EXCERPTED RECORDS: Begin
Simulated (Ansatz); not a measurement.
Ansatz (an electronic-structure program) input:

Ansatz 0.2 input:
EXCERPTED RECORDS: End

Copy the data exactly as it was presented.

* SOLUTION *
Simulated (Ansatz); not a measurement.
Ansatz (an electronic-structure program) input:

Ansatz 0.2 input:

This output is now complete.